_Data provided_.

Content starts

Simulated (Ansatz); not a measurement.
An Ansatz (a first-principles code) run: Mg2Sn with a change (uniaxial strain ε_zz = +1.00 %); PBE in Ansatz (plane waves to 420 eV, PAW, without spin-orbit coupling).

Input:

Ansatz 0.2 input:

Content ends

Return each entry without altering a single word.

Simulated (Ansatz); not a measurement.
An Ansatz (a first-principles code) run: Mg2Sn with a change (uniaxial strain ε_zz = +1.00 %); PBE in Ansatz (plane waves to 420 eV, PAW, without spin-orbit coupling).

Input:

Ansatz 0.2 input:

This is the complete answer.